Recorded data:
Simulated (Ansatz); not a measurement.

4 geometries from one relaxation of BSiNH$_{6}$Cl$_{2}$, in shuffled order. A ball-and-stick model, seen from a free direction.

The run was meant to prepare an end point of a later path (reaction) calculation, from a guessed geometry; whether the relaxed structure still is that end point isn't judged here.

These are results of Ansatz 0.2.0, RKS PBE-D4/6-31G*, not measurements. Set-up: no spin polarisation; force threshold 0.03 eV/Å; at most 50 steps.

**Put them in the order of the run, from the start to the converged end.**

Brief:
Make an exact copy of every line in the data.

Task response:
Simulated (Ansatz); not a measurement.

4 geometries from one relaxation of BSiNH$_{6}$Cl$_{2}$, in shuffled order. A ball-and-stick model, seen from a free direction.

The run was meant to prepare an end point of a later path (reaction) calculation, from a guessed geometry; whether the relaxed structure still is that end point isn't judged here.

These are results of Ansatz 0.2.0, RKS PBE-D4/6-31G*, not measurements. Set-up: no spin polarisation; force threshold 0.03 eV/Å; at most 50 steps.

**Put them in the order of the run, from the start to the converged end.**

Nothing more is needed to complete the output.